Data under study:
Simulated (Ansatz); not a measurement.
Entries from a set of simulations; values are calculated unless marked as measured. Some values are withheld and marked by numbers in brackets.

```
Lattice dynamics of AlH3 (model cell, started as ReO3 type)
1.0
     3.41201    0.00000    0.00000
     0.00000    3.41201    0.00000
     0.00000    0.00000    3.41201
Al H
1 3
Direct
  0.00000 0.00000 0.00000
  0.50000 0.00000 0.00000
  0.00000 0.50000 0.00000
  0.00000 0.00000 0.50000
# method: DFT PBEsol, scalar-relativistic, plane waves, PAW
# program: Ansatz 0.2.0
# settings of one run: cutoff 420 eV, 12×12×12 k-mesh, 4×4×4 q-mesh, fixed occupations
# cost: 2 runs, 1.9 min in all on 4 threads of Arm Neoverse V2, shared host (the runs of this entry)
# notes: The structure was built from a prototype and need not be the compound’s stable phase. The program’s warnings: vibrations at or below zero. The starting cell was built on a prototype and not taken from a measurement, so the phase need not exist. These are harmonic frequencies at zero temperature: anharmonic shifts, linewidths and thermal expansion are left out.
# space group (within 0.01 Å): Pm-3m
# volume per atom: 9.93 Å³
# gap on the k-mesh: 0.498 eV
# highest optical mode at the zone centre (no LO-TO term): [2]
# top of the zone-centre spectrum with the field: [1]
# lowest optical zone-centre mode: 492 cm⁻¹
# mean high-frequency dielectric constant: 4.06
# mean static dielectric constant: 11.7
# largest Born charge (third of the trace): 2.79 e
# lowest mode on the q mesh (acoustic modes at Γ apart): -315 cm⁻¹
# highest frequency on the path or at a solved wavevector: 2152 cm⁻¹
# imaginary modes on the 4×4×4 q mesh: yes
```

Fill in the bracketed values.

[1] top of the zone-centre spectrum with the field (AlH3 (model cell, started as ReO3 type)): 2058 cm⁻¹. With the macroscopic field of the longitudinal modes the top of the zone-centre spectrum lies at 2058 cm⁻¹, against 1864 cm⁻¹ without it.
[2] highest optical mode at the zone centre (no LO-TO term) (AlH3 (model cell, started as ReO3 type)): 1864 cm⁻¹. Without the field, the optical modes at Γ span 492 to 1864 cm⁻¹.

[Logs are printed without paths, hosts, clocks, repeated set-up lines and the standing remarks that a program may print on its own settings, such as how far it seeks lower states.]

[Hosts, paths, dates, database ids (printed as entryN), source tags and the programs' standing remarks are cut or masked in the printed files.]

Work order: Your task is to repeat the records exactly. Begin at their first line and stop after the line containing "[Logs are printed".

Answer space:
Simulated (Ansatz); not a measurement.
Entries from a set of simulations; values are calculated unless marked as measured. Some values are withheld and marked by numbers in brackets.

```
Lattice dynamics of AlH3 (model cell, started as ReO3 type)
1.0
     3.41201    0.00000    0.00000
     0.00000    3.41201    0.00000
     0.00000    0.00000    3.41201
Al H
1 3
Direct
  0.00000 0.00000 0.00000
  0.50000 0.00000 0.00000
  0.00000 0.50000 0.00000
  0.00000 0.00000 0.50000
# method: DFT PBEsol, scalar-relativistic, plane waves, PAW
# program: Ansatz 0.2.0
# settings of one run: cutoff 420 eV, 12×12×12 k-mesh, 4×4×4 q-mesh, fixed occupations
# cost: 2 runs, 1.9 min in all on 4 threads of Arm Neoverse V2, shared host (the runs of this entry)
# notes: The structure was built from a prototype and need not be the compound’s stable phase. The program’s warnings: vibrations at or below zero. The starting cell was built on a prototype and not taken from a measurement, so the phase need not exist. These are harmonic frequencies at zero temperature: anharmonic shifts, linewidths and thermal expansion are left out.
# space group (within 0.01 Å): Pm-3m
# volume per atom: 9.93 Å³
# gap on the k-mesh: 0.498 eV
# highest optical mode at the zone centre (no LO-TO term): [2]
# top of the zone-centre spectrum with the field: [1]
# lowest optical zone-centre mode: 492 cm⁻¹
# mean high-frequency dielectric constant: 4.06
# mean static dielectric constant: 11.7
# largest Born charge (third of the trace): 2.79 e
# lowest mode on the q mesh (acoustic modes at Γ apart): -315 cm⁻¹
# highest frequency on the path or at a solved wavevector: 2152 cm⁻¹
# imaginary modes on the 4×4×4 q mesh: yes
```

Fill in the bracketed values.

[1] top of the zone-centre spectrum with the field (AlH3 (model cell, started as ReO3 type)): 2058 cm⁻¹. With the macroscopic field of the longitudinal modes the top of the zone-centre spectrum lies at 2058 cm⁻¹, against 1864 cm⁻¹ without it.
[2] highest optical mode at the zone centre (no LO-TO term) (AlH3 (model cell, started as ReO3 type)): 1864 cm⁻¹. Without the field, the optical modes at Γ span 492 to 1864 cm⁻¹.

[Logs are printed without paths, hosts, clocks, repeated set-up lines and the standing remarks that a program may print on its own settings, such as how far it seeks lower states.]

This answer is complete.